- **Work item**
What is expected is a word-for-word copy of all the entries.

*** Opening of Source data ***

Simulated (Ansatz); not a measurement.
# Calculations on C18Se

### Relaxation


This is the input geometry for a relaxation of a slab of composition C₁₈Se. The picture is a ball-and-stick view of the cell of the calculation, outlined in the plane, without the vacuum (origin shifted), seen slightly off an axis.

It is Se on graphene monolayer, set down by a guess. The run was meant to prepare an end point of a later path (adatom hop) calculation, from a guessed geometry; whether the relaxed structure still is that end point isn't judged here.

*** Close of Source data ***

- **Task answer**
Simulated (Ansatz); not a measurement.
# Calculations on C18Se

### Relaxation


This is the input geometry for a relaxation of a slab of composition C₁₈Se. The picture is a ball-and-stick view of the cell of the calculation, outlined in the plane, without the vacuum (origin shifted), seen slightly off an axis.

It is Se on graphene monolayer, set down by a guess. The run was meant to prepare an end point of a later path (adatom hop) calculation, from a guessed geometry; whether the relaxed structure still is that end point isn't judged here.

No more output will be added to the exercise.